**Assignment**
Every entry must be printed again exactly, with nothing left out.

· · · ·

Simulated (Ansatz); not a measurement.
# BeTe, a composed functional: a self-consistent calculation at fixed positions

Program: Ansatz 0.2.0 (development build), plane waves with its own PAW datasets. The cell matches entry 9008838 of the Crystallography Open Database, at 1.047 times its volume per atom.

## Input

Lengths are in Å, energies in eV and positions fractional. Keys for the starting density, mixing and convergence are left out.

· · · ·

**Exercise answer**
Simulated (Ansatz); not a measurement.
# BeTe, a composed functional: a self-consistent calculation at fixed positions

Program: Ansatz 0.2.0 (development build), plane waves with its own PAW datasets. The cell matches entry 9008838 of the Crystallography Open Database, at 1.047 times its volume per atom.

## Input

Lengths are in Å, energies in eV and positions fractional. Keys for the starting density, mixing and convergence are left out.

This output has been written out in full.